------ DATASET CONTENT ------

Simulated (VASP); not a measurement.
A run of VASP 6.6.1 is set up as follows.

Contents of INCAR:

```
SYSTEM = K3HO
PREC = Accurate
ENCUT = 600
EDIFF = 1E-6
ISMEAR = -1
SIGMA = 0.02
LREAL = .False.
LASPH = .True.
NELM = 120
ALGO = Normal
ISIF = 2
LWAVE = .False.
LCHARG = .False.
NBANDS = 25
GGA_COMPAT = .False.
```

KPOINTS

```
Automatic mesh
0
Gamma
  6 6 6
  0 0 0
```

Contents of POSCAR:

------

WORK INSTRUCTION: The response should be a verbatim transcription of the data.

TASK OUTPUT:
Simulated (VASP); not a measurement.
A run of VASP 6.6.1 is set up as follows.

Contents of INCAR:

```
SYSTEM = K3HO
PREC = Accurate
ENCUT = 600
EDIFF = 1E-6
ISMEAR = -1
SIGMA = 0.02
LREAL = .False.
LASPH = .True.
NELM = 120
ALGO = Normal
ISIF = 2
LWAVE = .False.
LCHARG = .False.
NBANDS = 25
GGA_COMPAT = .False.
```

KPOINTS

```
Automatic mesh
0
Gamma
  6 6 6
  0 0 0
```

Contents of POSCAR:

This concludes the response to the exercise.